**Work item:** Your answer must be the full listing, reproduced word for word.

**Supplied records:**
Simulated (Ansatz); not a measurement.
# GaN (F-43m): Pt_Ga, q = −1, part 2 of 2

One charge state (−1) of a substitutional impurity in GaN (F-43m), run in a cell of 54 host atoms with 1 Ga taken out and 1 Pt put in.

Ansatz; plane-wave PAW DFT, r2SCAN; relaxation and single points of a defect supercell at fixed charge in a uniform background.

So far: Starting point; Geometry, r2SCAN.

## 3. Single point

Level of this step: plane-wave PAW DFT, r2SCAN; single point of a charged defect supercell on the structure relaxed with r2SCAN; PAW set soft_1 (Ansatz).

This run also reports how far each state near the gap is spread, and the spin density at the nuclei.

**Exercise response:**
Simulated (Ansatz); not a measurement.
# GaN (F-43m): Pt_Ga, q = −1, part 2 of 2

One charge state (−1) of a substitutional impurity in GaN (F-43m), run in a cell of 54 host atoms with 1 Ga taken out and 1 Pt put in.

Ansatz; plane-wave PAW DFT, r2SCAN; relaxation and single points of a defect supercell at fixed charge in a uniform background.

So far: Starting point; Geometry, r2SCAN.

## 3. Single point

Level of this step: plane-wave PAW DFT, r2SCAN; single point of a charged defect supercell on the structure relaxed with r2SCAN; PAW set soft_1 (Ansatz).

This run also reports how far each state near the gap is spread, and the spin density at the nuclei.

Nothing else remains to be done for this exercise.